» **Work instruction**: Each line from the first down to the one containing "Ti₄O₃ (P1, 7" should be returned exactly as it appears below.

» **Study material**:
━━━━━━━━━━━━━━━━

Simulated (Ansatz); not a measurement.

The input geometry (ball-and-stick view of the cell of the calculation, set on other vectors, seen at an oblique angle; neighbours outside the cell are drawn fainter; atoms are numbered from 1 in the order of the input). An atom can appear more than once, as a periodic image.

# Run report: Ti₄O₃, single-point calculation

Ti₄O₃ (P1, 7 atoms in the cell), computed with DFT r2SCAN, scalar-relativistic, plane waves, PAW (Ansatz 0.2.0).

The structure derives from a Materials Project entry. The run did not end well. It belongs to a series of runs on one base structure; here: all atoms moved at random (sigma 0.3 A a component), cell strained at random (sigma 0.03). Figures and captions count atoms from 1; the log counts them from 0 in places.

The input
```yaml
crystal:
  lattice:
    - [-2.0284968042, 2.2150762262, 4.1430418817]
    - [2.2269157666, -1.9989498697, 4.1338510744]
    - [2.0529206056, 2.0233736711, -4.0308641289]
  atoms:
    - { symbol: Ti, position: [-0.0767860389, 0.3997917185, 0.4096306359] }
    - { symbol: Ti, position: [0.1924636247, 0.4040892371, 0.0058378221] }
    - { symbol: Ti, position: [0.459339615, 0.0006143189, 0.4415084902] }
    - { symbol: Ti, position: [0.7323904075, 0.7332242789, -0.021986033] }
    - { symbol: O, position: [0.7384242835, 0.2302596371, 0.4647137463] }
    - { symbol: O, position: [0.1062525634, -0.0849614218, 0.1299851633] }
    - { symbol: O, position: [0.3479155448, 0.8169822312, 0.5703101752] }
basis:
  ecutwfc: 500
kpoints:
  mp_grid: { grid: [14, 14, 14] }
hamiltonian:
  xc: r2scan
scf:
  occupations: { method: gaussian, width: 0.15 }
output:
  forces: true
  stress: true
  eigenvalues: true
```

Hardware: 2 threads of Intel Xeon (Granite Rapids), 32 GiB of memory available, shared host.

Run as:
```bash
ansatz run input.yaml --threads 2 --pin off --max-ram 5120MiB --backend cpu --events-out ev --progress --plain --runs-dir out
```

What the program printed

━━━━━━━━━━━━━━━━

» **Answer section**:
Simulated (Ansatz); not a measurement.

The input geometry (ball-and-stick view of the cell of the calculation, set on other vectors, seen at an oblique angle; neighbours outside the cell are drawn fainter; atoms are numbered from 1 in the order of the input). An atom can appear more than once, as a periodic image.

# Run report: Ti₄O₃, single-point calculation

Ti₄O₃ (P1, 7 atoms in the cell), computed with DFT r2SCAN, scalar-relativistic, plane waves, PAW (Ansatz 0.2.0).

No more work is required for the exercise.